• Work item: Write out the stretch of lines below that begins at the line with "The start was" and ends at the line with "does it gain?", including both, exactly as given and nothing more.

:: Supplied material

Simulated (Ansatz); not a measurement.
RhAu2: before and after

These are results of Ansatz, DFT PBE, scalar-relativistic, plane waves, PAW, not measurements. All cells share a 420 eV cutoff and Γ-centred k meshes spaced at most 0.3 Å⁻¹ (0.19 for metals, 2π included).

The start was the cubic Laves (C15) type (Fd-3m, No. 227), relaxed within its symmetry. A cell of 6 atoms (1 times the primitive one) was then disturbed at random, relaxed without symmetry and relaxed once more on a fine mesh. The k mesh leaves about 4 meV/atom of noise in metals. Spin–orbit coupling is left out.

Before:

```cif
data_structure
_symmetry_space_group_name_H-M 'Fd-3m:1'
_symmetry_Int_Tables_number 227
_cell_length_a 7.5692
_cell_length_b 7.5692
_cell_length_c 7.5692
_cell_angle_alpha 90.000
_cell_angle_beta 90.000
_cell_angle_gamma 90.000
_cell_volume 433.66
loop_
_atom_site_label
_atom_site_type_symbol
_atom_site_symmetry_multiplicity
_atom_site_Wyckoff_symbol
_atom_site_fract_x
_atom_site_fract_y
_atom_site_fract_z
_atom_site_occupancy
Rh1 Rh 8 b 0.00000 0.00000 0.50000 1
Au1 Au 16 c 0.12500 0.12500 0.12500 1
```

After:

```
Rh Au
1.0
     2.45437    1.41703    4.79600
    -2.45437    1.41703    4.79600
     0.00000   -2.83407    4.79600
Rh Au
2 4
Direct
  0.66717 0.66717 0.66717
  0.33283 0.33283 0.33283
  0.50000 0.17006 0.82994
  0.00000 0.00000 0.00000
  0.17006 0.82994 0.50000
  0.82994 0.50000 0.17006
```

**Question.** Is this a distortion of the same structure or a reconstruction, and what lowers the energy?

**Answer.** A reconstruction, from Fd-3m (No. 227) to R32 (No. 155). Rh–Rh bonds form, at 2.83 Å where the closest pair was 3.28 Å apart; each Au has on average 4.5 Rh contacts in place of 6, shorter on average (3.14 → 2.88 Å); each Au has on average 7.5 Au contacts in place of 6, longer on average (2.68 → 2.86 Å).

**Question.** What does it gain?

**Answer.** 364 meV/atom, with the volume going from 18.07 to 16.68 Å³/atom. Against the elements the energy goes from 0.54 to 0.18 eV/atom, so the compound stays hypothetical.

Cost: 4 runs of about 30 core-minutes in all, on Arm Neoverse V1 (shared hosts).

::::

• Result:
The start was the cubic Laves (C15) type (Fd-3m, No. 227), relaxed within its symmetry. A cell of 6 atoms (1 times the primitive one) was then disturbed at random, relaxed without symmetry and relaxed once more on a fine mesh. The k mesh leaves about 4 meV/atom of noise in metals. Spin–orbit coupling is left out.

Before:

```cif
data_structure
_symmetry_space_group_name_H-M 'Fd-3m:1'
_symmetry_Int_Tables_number 227
_cell_length_a 7.5692
_cell_length_b 7.5692
_cell_length_c 7.5692
_cell_angle_alpha 90.000
_cell_angle_beta 90.000
_cell_angle_gamma 90.000
_cell_volume 433.66
loop_
_atom_site_label
_atom_site_type_symbol
_atom_site_symmetry_multiplicity
_atom_site_Wyckoff_symbol
_atom_site_fract_x
_atom_site_fract_y
_atom_site_fract_z
_atom_site_occupancy
Rh1 Rh 8 b 0.00000 0.00000 0.50000 1
Au1 Au 16 c 0.12500 0.12500 0.12500 1
```

After:

```
Rh Au
1.0
     2.45437    1.41703    4.79600
    -2.45437    1.41703    4.79600
     0.00000   -2.83407    4.79600
Rh Au
2 4
Direct
  0.66717 0.66717 0.66717
  0.33283 0.33283 0.33283
  0.50000 0.17006 0.82994
  0.00000 0.00000 0.00000
  0.17006 0.82994 0.50000
  0.82994 0.50000 0.17006
```

**Question.** Is this a distortion of the same structure or a reconstruction, and what lowers the energy?

**Answer.** A reconstruction, from Fd-3m (No. 227) to R32 (No. 155). Rh–Rh bonds form, at 2.83 Å where the closest pair was 3.28 Å apart; each Au has on average 4.5 Rh contacts in place of 6, shorter on average (3.14 → 2.88 Å); each Au has on average 7.5 Au contacts in place of 6, longer on average (2.68 → 2.86 Å).

**Question.** What does it gain?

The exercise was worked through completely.